━━━━━━

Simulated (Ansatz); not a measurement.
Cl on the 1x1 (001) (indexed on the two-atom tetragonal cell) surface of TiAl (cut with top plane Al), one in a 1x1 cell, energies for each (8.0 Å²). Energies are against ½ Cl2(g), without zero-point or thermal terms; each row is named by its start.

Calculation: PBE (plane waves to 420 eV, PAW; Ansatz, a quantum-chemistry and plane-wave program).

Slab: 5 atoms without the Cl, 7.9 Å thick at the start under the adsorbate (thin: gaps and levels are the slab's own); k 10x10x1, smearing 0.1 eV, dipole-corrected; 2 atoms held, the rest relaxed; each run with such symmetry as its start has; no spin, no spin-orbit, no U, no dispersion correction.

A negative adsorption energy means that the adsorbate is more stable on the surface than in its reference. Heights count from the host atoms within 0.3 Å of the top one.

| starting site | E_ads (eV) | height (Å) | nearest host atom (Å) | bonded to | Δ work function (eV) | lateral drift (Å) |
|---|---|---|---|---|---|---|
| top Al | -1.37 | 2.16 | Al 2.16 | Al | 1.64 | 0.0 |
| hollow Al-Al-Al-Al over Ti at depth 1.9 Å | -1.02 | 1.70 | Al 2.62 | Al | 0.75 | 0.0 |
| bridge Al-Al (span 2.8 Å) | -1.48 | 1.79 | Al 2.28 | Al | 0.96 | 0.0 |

━━━━━━

▸ **BRIEF**
Return, line for line and unchanged, the data from its first line through the line containing "0.75 | 0.0 |".

▸ **TASK ANSWER**
Simulated (Ansatz); not a measurement.
Cl on the 1x1 (001) (indexed on the two-atom tetragonal cell) surface of TiAl (cut with top plane Al), one in a 1x1 cell, energies for each (8.0 Å²). Energies are against ½ Cl2(g), without zero-point or thermal terms; each row is named by its start.

Calculation: PBE (plane waves to 420 eV, PAW; Ansatz, a quantum-chemistry and plane-wave program).

Slab: 5 atoms without the Cl, 7.9 Å thick at the start under the adsorbate (thin: gaps and levels are the slab's own); k 10x10x1, smearing 0.1 eV, dipole-corrected; 2 atoms held, the rest relaxed; each run with such symmetry as its start has; no spin, no spin-orbit, no U, no dispersion correction.

A negative adsorption energy means that the adsorbate is more stable on the surface than in its reference. Heights count from the host atoms within 0.3 Å of the top one.

| starting site | E_ads (eV) | height (Å) | nearest host atom (Å) | bonded to | Δ work function (eV) | lateral drift (Å) |
|---|---|---|---|---|---|---|
| top Al | -1.37 | 2.16 | Al 2.16 | Al | 1.64 | 0.0 |
| hollow Al-Al-Al-Al over Ti at depth 1.9 Å | -1.02 | 1.70 | Al 2.62 | Al | 0.75 | 0.0 |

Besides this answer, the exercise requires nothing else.